• **Task item**
Give back exactly the stretch of data below from the line holding "0.000173 | 0.000170 |" through the line holding "- 0.001, database phreeqc.dat: 2.94e-8", both ends included, and leave the remaining lines out.

• **Records shown**
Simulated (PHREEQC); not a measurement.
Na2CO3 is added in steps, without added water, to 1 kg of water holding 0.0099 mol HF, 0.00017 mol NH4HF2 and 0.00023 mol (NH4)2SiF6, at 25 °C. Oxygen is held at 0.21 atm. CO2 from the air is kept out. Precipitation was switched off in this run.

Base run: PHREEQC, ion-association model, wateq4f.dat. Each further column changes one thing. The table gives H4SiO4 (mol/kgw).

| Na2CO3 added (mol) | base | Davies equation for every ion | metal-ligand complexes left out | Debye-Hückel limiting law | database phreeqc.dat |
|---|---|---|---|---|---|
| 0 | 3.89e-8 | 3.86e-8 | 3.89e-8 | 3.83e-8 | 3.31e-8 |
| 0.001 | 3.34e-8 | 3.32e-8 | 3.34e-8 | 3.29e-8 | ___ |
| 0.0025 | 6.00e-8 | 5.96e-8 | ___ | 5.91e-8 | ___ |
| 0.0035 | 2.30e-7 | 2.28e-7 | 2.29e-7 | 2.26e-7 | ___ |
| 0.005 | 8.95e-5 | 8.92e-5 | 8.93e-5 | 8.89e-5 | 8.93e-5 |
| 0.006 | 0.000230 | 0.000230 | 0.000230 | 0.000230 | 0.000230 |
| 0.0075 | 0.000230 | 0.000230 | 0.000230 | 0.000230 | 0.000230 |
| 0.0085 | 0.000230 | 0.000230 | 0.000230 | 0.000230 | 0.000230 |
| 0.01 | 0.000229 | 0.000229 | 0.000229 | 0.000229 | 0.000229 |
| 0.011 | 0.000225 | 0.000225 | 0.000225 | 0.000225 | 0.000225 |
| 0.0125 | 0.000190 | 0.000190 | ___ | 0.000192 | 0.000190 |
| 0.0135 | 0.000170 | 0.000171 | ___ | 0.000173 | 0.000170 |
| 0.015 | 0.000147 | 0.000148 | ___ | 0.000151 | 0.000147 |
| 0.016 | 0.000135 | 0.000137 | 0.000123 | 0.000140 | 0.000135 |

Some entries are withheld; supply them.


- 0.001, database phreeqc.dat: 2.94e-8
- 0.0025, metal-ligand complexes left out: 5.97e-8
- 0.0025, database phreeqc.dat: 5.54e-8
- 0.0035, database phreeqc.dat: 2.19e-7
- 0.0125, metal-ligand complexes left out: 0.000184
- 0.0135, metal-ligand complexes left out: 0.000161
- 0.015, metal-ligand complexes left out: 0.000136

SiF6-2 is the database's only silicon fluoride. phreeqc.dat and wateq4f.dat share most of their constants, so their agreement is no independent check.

• **Task output**
| 0.0135 | 0.000170 | 0.000171 | ___ | 0.000173 | 0.000170 |
| 0.015 | 0.000147 | 0.000148 | ___ | 0.000151 | 0.000147 |
| 0.016 | 0.000135 | 0.000137 | 0.000123 | 0.000140 | 0.000135 |

Some entries are withheld; supply them.


- 0.001, database phreeqc.dat: 2.94e-8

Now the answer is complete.